Extracted records:
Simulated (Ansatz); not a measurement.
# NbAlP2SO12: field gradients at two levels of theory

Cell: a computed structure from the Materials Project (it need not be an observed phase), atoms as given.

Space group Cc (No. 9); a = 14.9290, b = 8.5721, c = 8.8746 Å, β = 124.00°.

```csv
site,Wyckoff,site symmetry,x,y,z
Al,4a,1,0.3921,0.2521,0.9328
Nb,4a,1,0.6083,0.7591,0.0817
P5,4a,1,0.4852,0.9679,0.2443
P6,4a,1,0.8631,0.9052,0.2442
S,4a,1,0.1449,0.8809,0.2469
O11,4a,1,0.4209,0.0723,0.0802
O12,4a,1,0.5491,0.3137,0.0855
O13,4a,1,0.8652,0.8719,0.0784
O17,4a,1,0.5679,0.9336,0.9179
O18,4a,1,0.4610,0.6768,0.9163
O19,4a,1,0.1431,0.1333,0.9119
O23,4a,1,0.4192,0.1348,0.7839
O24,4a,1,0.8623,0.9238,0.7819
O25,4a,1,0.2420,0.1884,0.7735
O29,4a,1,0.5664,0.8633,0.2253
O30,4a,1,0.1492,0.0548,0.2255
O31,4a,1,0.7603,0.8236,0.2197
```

Exercise: Transcribe the data in full, keeping every detail.

Written reply:
Simulated (Ansatz); not a measurement.
# NbAlP2SO12: field gradients at two levels of theory

Cell: a computed structure from the Materials Project (it need not be an observed phase), atoms as given.

Space group Cc (No. 9); a = 14.9290, b = 8.5721, c = 8.8746 Å, β = 124.00°.

```csv
site,Wyckoff,site symmetry,x,y,z
Al,4a,1,0.3921,0.2521,0.9328
Nb,4a,1,0.6083,0.7591,0.0817
P5,4a,1,0.4852,0.9679,0.2443
P6,4a,1,0.8631,0.9052,0.2442
S,4a,1,0.1449,0.8809,0.2469
O11,4a,1,0.4209,0.0723,0.0802
O12,4a,1,0.5491,0.3137,0.0855
O13,4a,1,0.8652,0.8719,0.0784
O17,4a,1,0.5679,0.9336,0.9179
O18,4a,1,0.4610,0.6768,0.9163
O19,4a,1,0.1431,0.1333,0.9119
O23,4a,1,0.4192,0.1348,0.7839
O24,4a,1,0.8623,0.9238,0.7819
O25,4a,1,0.2420,0.1884,0.7735
O29,4a,1,0.5664,0.8633,0.2253
O30,4a,1,0.1492,0.0548,0.2255
O31,4a,1,0.7603,0.8236,0.2197
```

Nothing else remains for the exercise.